*Work instruction*
Every line below should be repeated exactly.

*Extracted records*
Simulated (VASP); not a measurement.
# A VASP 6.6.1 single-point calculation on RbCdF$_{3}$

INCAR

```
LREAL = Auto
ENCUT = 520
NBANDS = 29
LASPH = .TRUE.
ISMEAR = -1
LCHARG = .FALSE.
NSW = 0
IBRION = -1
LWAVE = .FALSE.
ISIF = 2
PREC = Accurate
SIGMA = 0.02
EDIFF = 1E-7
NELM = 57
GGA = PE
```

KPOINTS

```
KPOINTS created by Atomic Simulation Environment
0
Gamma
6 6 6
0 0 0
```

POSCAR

*Written response*
Simulated (VASP); not a measurement.
# A VASP 6.6.1 single-point calculation on RbCdF$_{3}$

INCAR

```
LREAL = Auto
ENCUT = 520
NBANDS = 29
LASPH = .TRUE.
ISMEAR = -1
LCHARG = .FALSE.
NSW = 0
IBRION = -1
LWAVE = .FALSE.
ISIF = 2
PREC = Accurate
SIGMA = 0.02
EDIFF = 1E-7
NELM = 57
GGA = PE
```

KPOINTS

```
KPOINTS created by Atomic Simulation Environment
0
Gamma
6 6 6
0 0 0
```

POSCAR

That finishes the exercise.